Produce the listing below again, exactly as shown.

-- -- --

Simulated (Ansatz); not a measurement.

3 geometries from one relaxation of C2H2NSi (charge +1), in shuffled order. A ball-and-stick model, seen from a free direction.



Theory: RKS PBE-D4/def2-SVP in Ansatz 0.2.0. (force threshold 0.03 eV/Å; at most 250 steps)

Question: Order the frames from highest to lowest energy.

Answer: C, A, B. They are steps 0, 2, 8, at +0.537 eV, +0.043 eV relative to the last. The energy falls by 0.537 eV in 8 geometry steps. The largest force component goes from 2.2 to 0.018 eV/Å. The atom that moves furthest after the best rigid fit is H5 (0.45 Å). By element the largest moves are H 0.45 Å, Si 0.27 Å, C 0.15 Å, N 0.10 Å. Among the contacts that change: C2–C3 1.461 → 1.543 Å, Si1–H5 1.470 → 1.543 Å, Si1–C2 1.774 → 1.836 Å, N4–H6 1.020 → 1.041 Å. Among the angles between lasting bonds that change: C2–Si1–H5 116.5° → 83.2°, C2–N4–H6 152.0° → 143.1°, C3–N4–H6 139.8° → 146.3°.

-- -- --

Task output.
Simulated (Ansatz); not a measurement.

3 geometries from one relaxation of C2H2NSi (charge +1), in shuffled order. A ball-and-stick model, seen from a free direction.



Theory: RKS PBE-D4/def2-SVP in Ansatz 0.2.0. (force threshold 0.03 eV/Å; at most 250 steps)

Question: Order the frames from highest to lowest energy.

Answer: C, A, B. They are steps 0, 2, 8, at +0.537 eV, +0.043 eV relative to the last. The energy falls by 0.537 eV in 8 geometry steps. The largest force component goes from 2.2 to 0.018 eV/Å. The atom that moves furthest after the best rigid fit is H5 (0.45 Å). By element the largest moves are H 0.45 Å, Si 0.27 Å, C 0.15 Å, N 0.10 Å. Among the contacts that change: C2–C3 1.461 → 1.543 Å, Si1–H5 1.470 → 1.543 Å, Si1–C2 1.774 → 1.836 Å, N4–H6 1.020 → 1.041 Å. Among the angles between lasting bonds that change: C2–Si1–H5 116.5° → 83.2°, C2–N4–H6 152.0° → 143.1°, C3–N4–H6 139.8° → 146.3°.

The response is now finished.